▶ **WORK ORDER**:
Copy the lines below verbatim. Begin with the first and end with the line containing "Energy over the lowest point 47.69".

····················
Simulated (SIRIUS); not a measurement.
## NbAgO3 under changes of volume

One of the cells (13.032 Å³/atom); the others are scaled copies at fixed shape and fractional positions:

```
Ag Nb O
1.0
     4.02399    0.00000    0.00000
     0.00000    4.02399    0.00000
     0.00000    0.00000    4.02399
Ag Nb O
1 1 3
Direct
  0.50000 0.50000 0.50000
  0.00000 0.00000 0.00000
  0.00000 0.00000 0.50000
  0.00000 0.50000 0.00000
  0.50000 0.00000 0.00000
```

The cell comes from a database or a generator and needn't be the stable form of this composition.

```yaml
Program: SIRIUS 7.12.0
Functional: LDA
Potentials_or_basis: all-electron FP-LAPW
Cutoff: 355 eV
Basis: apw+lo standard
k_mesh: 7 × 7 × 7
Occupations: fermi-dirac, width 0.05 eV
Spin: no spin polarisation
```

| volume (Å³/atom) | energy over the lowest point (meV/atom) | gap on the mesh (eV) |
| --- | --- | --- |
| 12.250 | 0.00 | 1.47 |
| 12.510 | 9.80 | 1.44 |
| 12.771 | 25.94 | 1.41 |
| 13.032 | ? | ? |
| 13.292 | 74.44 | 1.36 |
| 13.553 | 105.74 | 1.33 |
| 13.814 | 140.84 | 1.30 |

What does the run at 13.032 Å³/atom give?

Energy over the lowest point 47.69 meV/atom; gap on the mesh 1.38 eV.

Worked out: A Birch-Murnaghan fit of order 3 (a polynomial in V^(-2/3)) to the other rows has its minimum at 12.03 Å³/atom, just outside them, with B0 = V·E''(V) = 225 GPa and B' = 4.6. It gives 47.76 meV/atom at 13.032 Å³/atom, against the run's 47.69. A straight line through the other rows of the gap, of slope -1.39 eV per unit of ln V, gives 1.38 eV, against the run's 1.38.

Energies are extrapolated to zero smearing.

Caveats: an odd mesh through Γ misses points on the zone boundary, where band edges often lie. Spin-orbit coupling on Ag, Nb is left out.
····················

▶ **WRITTEN ANSWER**:
Simulated (SIRIUS); not a measurement.
## NbAgO3 under changes of volume

One of the cells (13.032 Å³/atom); the others are scaled copies at fixed shape and fractional positions:

```
Ag Nb O
1.0
     4.02399    0.00000    0.00000
     0.00000    4.02399    0.00000
     0.00000    0.00000    4.02399
Ag Nb O
1 1 3
Direct
  0.50000 0.50000 0.50000
  0.00000 0.00000 0.00000
  0.00000 0.00000 0.50000
  0.00000 0.50000 0.00000
  0.50000 0.00000 0.00000
```

The cell comes from a database or a generator and needn't be the stable form of this composition.

```yaml
Program: SIRIUS 7.12.0
Functional: LDA
Potentials_or_basis: all-electron FP-LAPW
Cutoff: 355 eV
Basis: apw+lo standard
k_mesh: 7 × 7 × 7
Occupations: fermi-dirac, width 0.05 eV
Spin: no spin polarisation
```

| volume (Å³/atom) | energy over the lowest point (meV/atom) | gap on the mesh (eV) |
| --- | --- | --- |
| 12.250 | 0.00 | 1.47 |
| 12.510 | 9.80 | 1.44 |
| 12.771 | 25.94 | 1.41 |
| 13.032 | ? | ? |
| 13.292 | 74.44 | 1.36 |
| 13.553 | 105.74 | 1.33 |
| 13.814 | 140.84 | 1.30 |

What does the run at 13.032 Å³/atom give?

Energy over the lowest point 47.69 meV/atom; gap on the mesh 1.38 eV.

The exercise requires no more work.